*DATASET EXTRACT*.
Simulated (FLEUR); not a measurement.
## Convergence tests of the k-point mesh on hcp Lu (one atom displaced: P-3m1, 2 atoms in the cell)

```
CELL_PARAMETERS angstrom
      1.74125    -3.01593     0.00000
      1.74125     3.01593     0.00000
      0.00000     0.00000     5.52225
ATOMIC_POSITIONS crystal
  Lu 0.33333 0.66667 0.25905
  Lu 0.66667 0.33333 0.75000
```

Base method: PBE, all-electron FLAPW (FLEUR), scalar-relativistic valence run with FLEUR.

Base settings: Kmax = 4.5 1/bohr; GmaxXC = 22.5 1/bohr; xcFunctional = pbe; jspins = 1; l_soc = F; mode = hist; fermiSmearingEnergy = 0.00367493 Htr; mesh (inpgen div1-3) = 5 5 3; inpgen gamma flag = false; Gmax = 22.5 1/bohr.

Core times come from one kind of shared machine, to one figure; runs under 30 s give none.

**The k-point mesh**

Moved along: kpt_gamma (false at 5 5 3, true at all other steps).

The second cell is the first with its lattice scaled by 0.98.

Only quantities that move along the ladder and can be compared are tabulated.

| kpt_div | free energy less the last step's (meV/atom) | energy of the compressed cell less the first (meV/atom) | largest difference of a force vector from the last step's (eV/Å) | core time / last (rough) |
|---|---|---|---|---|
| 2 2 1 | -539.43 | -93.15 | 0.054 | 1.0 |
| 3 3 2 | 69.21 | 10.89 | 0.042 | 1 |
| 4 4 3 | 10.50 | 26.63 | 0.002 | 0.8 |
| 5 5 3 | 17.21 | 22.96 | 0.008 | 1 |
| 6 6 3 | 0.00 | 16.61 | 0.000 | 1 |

*WORK TASK*.
Please repeat the material exactly as it appears above.

*TASK OUTPUT*.
Simulated (FLEUR); not a measurement.
## Convergence tests of the k-point mesh on hcp Lu (one atom displaced: P-3m1, 2 atoms in the cell)

```
CELL_PARAMETERS angstrom
      1.74125    -3.01593     0.00000
      1.74125     3.01593     0.00000
      0.00000     0.00000     5.52225
ATOMIC_POSITIONS crystal
  Lu 0.33333 0.66667 0.25905
  Lu 0.66667 0.33333 0.75000
```

Base method: PBE, all-electron FLAPW (FLEUR), scalar-relativistic valence run with FLEUR.

Base settings: Kmax = 4.5 1/bohr; GmaxXC = 22.5 1/bohr; xcFunctional = pbe; jspins = 1; l_soc = F; mode = hist; fermiSmearingEnergy = 0.00367493 Htr; mesh (inpgen div1-3) = 5 5 3; inpgen gamma flag = false; Gmax = 22.5 1/bohr.

Core times come from one kind of shared machine, to one figure; runs under 30 s give none.

**The k-point mesh**

Moved along: kpt_gamma (false at 5 5 3, true at all other steps).

The second cell is the first with its lattice scaled by 0.98.

Only quantities that move along the ladder and can be compared are tabulated.

| kpt_div | free energy less the last step's (meV/atom) | energy of the compressed cell less the first (meV/atom) | largest difference of a force vector from the last step's (eV/Å) | core time / last (rough) |
|---|---|---|---|---|
| 2 2 1 | -539.43 | -93.15 | 0.054 | 1.0 |
| 3 3 2 | 69.21 | 10.89 | 0.042 | 1 |
| 4 4 3 | 10.50 | 26.63 | 0.002 | 0.8 |
| 5 5 3 | 17.21 | 22.96 | 0.008 | 1 |
| 6 6 3 | 0.00 | 16.61 | 0.000 | 1 |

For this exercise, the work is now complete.